Please quote the material exactly, every line of it.

*** Available data Section Begins ***

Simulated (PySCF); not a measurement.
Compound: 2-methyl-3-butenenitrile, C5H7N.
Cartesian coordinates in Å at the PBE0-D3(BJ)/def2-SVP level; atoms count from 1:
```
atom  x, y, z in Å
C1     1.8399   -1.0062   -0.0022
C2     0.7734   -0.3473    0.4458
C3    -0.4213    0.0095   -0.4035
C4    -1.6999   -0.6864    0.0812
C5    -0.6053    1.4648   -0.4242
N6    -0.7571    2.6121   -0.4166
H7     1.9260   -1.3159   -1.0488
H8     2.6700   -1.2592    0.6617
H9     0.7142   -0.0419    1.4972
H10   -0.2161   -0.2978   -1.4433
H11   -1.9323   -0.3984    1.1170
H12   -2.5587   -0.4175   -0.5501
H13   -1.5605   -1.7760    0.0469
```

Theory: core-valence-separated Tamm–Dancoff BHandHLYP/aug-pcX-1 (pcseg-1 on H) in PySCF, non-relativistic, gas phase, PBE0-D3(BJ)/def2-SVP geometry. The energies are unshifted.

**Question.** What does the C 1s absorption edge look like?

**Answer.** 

*** Available data Section Ends ***

*Worked solution*
Simulated (PySCF); not a measurement.
Compound: 2-methyl-3-butenenitrile, C5H7N.
Cartesian coordinates in Å at the PBE0-D3(BJ)/def2-SVP level; atoms count from 1:
```
atom  x, y, z in Å
C1     1.8399   -1.0062   -0.0022
C2     0.7734   -0.3473    0.4458
C3    -0.4213    0.0095   -0.4035
C4    -1.6999   -0.6864    0.0812
C5    -0.6053    1.4648   -0.4242
N6    -0.7571    2.6121   -0.4166
H7     1.9260   -1.3159   -1.0488
H8     2.6700   -1.2592    0.6617
H9     0.7142   -0.0419    1.4972
H10   -0.2161   -0.2978   -1.4433
H11   -1.9323   -0.3984    1.1170
H12   -2.5587   -0.4175   -0.5501
H13   -1.5605   -1.7760    0.0469
```

Theory: core-valence-separated Tamm–Dancoff BHandHLYP/aug-pcX-1 (pcseg-1 on H) in PySCF, non-relativistic, gas phase, PBE0-D3(BJ)/def2-SVP geometry. The energies are unshifted.

**Question.** What does the C 1s absorption edge look like?

**Answer.** 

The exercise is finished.